── Dataset entries

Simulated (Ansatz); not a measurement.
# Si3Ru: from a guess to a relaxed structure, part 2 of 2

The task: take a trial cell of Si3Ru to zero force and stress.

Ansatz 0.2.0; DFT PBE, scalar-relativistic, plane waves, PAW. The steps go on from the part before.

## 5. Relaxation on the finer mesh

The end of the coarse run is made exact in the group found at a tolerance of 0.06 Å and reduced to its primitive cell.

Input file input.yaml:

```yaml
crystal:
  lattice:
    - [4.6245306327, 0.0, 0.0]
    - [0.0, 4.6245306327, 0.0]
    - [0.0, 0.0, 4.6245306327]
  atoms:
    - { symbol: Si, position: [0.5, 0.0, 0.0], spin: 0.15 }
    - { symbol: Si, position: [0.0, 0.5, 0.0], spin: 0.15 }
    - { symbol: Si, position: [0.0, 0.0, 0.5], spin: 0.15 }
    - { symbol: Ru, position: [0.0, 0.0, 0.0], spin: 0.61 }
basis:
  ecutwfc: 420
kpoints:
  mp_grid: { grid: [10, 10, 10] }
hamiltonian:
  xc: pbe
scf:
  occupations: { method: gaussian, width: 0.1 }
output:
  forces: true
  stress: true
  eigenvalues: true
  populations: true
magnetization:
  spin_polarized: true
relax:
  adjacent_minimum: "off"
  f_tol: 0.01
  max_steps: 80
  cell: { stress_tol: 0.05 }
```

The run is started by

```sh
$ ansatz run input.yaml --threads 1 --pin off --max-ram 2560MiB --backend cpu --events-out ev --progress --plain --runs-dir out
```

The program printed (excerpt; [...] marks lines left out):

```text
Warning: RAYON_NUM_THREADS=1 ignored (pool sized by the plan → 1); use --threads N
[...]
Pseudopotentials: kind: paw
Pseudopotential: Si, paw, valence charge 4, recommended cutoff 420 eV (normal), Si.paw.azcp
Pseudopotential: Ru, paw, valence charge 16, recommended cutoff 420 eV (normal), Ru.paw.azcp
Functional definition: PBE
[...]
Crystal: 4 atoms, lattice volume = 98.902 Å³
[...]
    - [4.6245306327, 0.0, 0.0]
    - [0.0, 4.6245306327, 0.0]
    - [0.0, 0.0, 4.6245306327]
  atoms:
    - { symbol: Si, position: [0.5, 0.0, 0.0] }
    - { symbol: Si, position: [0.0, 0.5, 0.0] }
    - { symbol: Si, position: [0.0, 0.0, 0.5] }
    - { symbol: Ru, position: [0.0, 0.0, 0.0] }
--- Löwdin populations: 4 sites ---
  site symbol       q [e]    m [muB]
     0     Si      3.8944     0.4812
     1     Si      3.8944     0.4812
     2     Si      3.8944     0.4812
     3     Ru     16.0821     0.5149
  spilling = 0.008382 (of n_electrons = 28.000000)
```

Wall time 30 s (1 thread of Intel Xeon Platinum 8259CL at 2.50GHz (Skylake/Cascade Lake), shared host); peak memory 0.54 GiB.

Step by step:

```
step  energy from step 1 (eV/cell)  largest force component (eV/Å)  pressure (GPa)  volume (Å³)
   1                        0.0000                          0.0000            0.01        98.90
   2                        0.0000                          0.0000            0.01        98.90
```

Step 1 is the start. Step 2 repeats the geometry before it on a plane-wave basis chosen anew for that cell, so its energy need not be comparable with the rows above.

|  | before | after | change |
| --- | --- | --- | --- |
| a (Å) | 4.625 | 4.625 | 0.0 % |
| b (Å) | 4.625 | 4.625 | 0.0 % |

────

Only one stretch of the records above is wanted: the lines between the one holding "Ansatz 0.2.0; DFT" and the one holding "The end of the", inclusive, reproduced exactly.

Ansatz 0.2.0; DFT PBE, scalar-relativistic, plane waves, PAW. The steps go on from the part before.

## 5. Relaxation on the finer mesh

The end of the coarse run is made exact in the group found at a tolerance of 0.06 Å and reduced to its primitive cell.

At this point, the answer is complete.